→ **ACTION ITEM**: Word for word, restate the lines from the start of the data down to the line with "Answer: The band", both included.

→ **MATERIAL SHOWN**:
▶
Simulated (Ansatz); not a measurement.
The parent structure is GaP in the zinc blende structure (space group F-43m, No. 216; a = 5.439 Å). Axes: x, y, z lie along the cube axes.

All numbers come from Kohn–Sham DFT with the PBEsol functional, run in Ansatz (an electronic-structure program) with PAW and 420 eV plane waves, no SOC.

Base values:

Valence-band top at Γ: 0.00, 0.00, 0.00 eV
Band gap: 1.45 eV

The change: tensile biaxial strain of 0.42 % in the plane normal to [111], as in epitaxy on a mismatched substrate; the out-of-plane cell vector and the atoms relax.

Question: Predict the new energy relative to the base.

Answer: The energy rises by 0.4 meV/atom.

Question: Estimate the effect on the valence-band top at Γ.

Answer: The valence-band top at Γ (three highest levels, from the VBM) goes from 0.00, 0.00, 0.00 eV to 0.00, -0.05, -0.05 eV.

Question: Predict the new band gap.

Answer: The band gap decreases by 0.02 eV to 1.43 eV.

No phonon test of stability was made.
◀

→ **YOUR SOLUTION**:
Simulated (Ansatz); not a measurement.
The parent structure is GaP in the zinc blende structure (space group F-43m, No. 216; a = 5.439 Å). Axes: x, y, z lie along the cube axes.

All numbers come from Kohn–Sham DFT with the PBEsol functional, run in Ansatz (an electronic-structure program) with PAW and 420 eV plane waves, no SOC.

Base values:

Valence-band top at Γ: 0.00, 0.00, 0.00 eV
Band gap: 1.45 eV

The change: tensile biaxial strain of 0.42 % in the plane normal to [111], as in epitaxy on a mismatched substrate; the out-of-plane cell vector and the atoms relax.

Question: Predict the new energy relative to the base.

Answer: The energy rises by 0.4 meV/atom.

Question: Estimate the effect on the valence-band top at Γ.

Answer: The valence-band top at Γ (three highest levels, from the VBM) goes from 0.00, 0.00, 0.00 eV to 0.00, -0.05, -0.05 eV.

Question: Predict the new band gap.

Answer: The band gap decreases by 0.02 eV to 1.43 eV.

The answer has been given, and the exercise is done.